*RECORDED INFORMATION*.

-=-=-

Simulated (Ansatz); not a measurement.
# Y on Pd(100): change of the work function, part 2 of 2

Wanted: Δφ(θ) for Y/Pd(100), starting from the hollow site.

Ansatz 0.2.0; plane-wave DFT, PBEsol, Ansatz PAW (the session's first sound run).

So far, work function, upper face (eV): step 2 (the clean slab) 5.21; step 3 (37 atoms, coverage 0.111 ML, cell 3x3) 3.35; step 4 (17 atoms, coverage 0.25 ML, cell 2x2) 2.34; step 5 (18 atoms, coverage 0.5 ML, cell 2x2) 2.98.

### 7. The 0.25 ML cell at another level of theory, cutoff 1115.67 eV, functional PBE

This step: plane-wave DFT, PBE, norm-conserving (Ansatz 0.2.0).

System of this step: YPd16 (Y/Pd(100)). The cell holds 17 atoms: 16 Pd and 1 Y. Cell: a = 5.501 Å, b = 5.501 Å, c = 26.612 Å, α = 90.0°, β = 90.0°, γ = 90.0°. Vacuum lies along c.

-=-=-

*ACTIVITY*. All of the data above should be set down again exactly.

*WRITTEN REPLY*.
Simulated (Ansatz); not a measurement.
# Y on Pd(100): change of the work function, part 2 of 2

Wanted: Δφ(θ) for Y/Pd(100), starting from the hollow site.

Ansatz 0.2.0; plane-wave DFT, PBEsol, Ansatz PAW (the session's first sound run).

So far, work function, upper face (eV): step 2 (the clean slab) 5.21; step 3 (37 atoms, coverage 0.111 ML, cell 3x3) 3.35; step 4 (17 atoms, coverage 0.25 ML, cell 2x2) 2.34; step 5 (18 atoms, coverage 0.5 ML, cell 2x2) 2.98.

### 7. The 0.25 ML cell at another level of theory, cutoff 1115.67 eV, functional PBE

This step: plane-wave DFT, PBE, norm-conserving (Ansatz 0.2.0).

System of this step: YPd16 (Y/Pd(100)). The cell holds 17 atoms: 16 Pd and 1 Y. Cell: a = 5.501 Å, b = 5.501 Å, c = 26.612 Å, α = 90.0°, β = 90.0°, γ = 90.0°. Vacuum lies along c.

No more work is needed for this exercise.